## Work task:
Write out the records again exactly. Nothing should be dropped.

## Provided records:
+ + + + +

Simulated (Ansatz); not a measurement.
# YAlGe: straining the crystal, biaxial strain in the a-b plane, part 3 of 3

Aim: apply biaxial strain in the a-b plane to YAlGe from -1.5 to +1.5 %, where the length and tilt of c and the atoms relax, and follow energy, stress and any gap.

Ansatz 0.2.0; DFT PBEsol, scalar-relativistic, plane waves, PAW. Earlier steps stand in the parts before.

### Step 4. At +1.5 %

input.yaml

+ + + + +

## Solution:
Simulated (Ansatz); not a measurement.
# YAlGe: straining the crystal, biaxial strain in the a-b plane, part 3 of 3

Aim: apply biaxial strain in the a-b plane to YAlGe from -1.5 to +1.5 %, where the length and tilt of c and the atoms relax, and follow energy, stress and any gap.

Ansatz 0.2.0; DFT PBEsol, scalar-relativistic, plane waves, PAW. Earlier steps stand in the parts before.

### Step 4. At +1.5 %

input.yaml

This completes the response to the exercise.